- _Recorded data_
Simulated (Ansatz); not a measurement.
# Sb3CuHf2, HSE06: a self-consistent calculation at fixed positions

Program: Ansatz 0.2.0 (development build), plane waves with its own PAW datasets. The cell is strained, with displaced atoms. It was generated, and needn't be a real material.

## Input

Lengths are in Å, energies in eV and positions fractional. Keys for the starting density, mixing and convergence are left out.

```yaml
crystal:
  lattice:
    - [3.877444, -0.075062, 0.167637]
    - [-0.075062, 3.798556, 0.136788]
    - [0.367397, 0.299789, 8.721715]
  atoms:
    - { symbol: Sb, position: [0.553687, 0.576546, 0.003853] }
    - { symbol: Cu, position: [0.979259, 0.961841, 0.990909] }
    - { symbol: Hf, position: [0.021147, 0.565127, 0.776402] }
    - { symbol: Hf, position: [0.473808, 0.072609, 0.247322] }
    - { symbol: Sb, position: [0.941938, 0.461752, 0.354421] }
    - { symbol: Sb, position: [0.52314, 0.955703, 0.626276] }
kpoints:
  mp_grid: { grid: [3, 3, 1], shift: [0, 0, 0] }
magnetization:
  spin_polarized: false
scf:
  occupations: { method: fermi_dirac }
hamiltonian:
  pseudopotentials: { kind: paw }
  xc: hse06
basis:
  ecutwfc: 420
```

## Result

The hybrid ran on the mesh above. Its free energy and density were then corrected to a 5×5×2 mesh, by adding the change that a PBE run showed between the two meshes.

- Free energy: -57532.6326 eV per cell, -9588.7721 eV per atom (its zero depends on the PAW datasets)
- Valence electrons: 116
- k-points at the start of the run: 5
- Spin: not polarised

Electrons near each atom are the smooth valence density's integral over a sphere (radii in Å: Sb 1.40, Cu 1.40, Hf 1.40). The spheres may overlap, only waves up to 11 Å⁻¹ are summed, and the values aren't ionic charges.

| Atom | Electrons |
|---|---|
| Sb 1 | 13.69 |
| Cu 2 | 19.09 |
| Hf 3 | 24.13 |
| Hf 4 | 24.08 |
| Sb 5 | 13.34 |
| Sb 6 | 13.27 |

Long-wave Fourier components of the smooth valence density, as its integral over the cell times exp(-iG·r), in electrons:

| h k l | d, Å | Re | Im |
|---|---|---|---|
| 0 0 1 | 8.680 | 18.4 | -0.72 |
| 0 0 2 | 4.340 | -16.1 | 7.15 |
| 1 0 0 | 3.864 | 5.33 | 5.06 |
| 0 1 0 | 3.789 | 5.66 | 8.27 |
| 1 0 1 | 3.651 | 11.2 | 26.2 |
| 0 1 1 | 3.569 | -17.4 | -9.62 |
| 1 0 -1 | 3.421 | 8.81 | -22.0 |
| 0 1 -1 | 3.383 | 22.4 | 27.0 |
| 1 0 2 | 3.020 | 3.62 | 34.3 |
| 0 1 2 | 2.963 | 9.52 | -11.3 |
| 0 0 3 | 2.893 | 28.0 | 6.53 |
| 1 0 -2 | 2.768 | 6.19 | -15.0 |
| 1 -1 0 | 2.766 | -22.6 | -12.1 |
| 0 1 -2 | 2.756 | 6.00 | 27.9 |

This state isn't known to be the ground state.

- _Work request_
Reply with the lines from the first line of the entries through the line that contains "# Sb3CuHf2, HSE06: a", repeated exactly with both ends kept, and with nothing else.

- _Task response_
Simulated (Ansatz); not a measurement.
# Sb3CuHf2, HSE06: a self-consistent calculation at fixed positions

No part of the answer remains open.